[Start of section]
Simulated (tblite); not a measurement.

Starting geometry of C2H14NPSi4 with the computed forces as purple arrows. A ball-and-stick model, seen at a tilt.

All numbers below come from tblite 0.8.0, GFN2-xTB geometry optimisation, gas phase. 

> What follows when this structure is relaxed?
[End of section]

*WORK ITEM*: Nothing in the entries above may be left out; retype them all exactly.

*TASK OUTPUT*:
Simulated (tblite); not a measurement.

Starting geometry of C2H14NPSi4 with the computed forces as purple arrows. A ball-and-stick model, seen at a tilt.

All numbers below come from tblite 0.8.0, GFN2-xTB geometry optimisation, gas phase. 

> What follows when this structure is relaxed?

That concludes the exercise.